★ ★ ★ ★ ★ ★ ★

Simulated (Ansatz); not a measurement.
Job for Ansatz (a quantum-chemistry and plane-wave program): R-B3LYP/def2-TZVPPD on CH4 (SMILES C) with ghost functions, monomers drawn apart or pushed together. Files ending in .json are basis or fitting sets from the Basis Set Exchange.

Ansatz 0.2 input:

★ ★ ★ ★ ★ ★ ★

__WORK REQUEST__. Every record, from top to bottom, must be transcribed exactly.

__RESPONSE AREA__.
Simulated (Ansatz); not a measurement.
Job for Ansatz (a quantum-chemistry and plane-wave program): R-B3LYP/def2-TZVPPD on CH4 (SMILES C) with ghost functions, monomers drawn apart or pushed together. Files ending in .json are basis or fitting sets from the Basis Set Exchange.

Ansatz 0.2 input:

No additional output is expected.